THE DATA ▸
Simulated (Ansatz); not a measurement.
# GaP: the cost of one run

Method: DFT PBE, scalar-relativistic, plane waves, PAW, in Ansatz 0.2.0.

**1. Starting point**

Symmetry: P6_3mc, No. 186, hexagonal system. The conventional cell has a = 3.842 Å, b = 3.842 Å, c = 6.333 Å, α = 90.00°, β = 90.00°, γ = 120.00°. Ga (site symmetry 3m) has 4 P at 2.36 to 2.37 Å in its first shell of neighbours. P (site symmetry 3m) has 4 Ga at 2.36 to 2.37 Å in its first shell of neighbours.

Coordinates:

TASK ITEM ▸
Restate the records above verbatim up to and including the line containing "Symmetry: P6_3mc, No.".

ANSWER SPACE ▸
Simulated (Ansatz); not a measurement.
# GaP: the cost of one run

Method: DFT PBE, scalar-relativistic, plane waves, PAW, in Ansatz 0.2.0.

**1. Starting point**

Symmetry: P6_3mc, No. 186, hexagonal system. The conventional cell has a = 3.842 Å, b = 3.842 Å, c = 6.333 Å, α = 90.00°, β = 90.00°, γ = 120.00°. Ga (site symmetry 3m) has 4 P at 2.36 to 2.37 Å in its first shell of neighbours. P (site symmetry 3m) has 4 Ga at 2.36 to 2.37 Å in its first shell of neighbours.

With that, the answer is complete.